| Task item |
Copy out the records so that each line matches the original.

| Given data |
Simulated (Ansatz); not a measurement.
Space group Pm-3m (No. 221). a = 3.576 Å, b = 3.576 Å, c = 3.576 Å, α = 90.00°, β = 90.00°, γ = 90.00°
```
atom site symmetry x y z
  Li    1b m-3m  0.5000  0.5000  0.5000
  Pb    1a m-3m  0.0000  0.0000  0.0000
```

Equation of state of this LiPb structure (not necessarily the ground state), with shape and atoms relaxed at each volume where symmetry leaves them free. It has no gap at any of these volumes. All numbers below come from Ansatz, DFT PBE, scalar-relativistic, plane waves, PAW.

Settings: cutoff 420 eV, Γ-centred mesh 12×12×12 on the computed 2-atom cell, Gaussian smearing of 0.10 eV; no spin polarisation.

| Written response |
Simulated (Ansatz); not a measurement.
Space group Pm-3m (No. 221). a = 3.576 Å, b = 3.576 Å, c = 3.576 Å, α = 90.00°, β = 90.00°, γ = 90.00°
```
atom site symmetry x y z
  Li    1b m-3m  0.5000  0.5000  0.5000
  Pb    1a m-3m  0.0000  0.0000  0.0000
```

Equation of state of this LiPb structure (not necessarily the ground state), with shape and atoms relaxed at each volume where symmetry leaves them free. It has no gap at any of these volumes. All numbers below come from Ansatz, DFT PBE, scalar-relativistic, plane waves, PAW.

Settings: cutoff 420 eV, Γ-centred mesh 12×12×12 on the computed 2-atom cell, Gaussian smearing of 0.10 eV; no spin polarisation.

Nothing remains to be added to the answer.